Top of Information provided

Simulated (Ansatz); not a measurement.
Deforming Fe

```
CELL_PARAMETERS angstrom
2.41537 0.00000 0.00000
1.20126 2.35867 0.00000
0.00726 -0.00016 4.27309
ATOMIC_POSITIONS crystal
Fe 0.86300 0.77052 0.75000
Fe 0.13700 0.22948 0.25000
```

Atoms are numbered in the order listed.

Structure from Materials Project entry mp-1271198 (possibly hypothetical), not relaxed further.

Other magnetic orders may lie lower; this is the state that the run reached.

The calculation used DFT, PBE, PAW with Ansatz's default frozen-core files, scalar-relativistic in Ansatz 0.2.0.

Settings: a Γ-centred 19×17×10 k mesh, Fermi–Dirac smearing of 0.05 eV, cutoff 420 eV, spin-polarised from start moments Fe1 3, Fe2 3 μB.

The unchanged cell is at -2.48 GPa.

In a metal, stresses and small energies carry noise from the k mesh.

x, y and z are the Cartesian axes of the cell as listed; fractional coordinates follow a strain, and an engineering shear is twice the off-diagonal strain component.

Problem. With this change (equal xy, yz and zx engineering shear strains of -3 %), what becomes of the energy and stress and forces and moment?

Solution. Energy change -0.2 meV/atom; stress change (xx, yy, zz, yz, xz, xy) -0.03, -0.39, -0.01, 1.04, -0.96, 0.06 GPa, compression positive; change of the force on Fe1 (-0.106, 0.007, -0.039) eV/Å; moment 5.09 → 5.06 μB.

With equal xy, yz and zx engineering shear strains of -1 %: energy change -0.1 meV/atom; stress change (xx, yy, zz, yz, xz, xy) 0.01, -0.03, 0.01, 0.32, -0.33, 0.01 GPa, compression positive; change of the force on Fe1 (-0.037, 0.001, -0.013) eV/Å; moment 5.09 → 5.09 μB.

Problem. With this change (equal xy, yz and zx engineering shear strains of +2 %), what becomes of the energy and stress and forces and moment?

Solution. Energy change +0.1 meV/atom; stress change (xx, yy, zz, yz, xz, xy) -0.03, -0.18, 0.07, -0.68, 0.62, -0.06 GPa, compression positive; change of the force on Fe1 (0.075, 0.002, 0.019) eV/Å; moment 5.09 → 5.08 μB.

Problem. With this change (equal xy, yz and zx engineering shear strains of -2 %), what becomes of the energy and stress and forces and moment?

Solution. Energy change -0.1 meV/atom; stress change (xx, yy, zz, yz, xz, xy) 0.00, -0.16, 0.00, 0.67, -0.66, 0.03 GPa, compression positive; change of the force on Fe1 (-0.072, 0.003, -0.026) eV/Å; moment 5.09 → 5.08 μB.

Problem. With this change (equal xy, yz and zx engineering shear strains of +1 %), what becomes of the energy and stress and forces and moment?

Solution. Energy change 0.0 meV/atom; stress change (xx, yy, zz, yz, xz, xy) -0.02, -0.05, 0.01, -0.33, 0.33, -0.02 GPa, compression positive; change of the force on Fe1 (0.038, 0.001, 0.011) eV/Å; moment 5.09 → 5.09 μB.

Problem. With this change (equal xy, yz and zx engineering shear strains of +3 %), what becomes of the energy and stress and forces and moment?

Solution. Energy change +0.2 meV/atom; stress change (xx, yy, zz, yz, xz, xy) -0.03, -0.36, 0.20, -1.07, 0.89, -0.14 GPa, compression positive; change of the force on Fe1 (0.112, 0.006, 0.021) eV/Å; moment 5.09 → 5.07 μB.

Bottom of Information provided

- **Exercise**
Extract from the records above the lines from the one containing "Solution. Energy change -0.2" to the one containing "With equal xy, yz", both lines included, exactly as they appear and with nothing else.

- **Task response**
Solution. Energy change -0.2 meV/atom; stress change (xx, yy, zz, yz, xz, xy) -0.03, -0.39, -0.01, 1.04, -0.96, 0.06 GPa, compression positive; change of the force on Fe1 (-0.106, 0.007, -0.039) eV/Å; moment 5.09 → 5.06 μB.

With equal xy, yz and zx engineering shear strains of -1 %: energy change -0.1 meV/atom; stress change (xx, yy, zz, yz, xz, xy) 0.01, -0.03, 0.01, 0.32, -0.33, 0.01 GPa, compression positive; change of the force on Fe1 (-0.037, 0.001, -0.013) eV/Å; moment 5.09 → 5.09 μB.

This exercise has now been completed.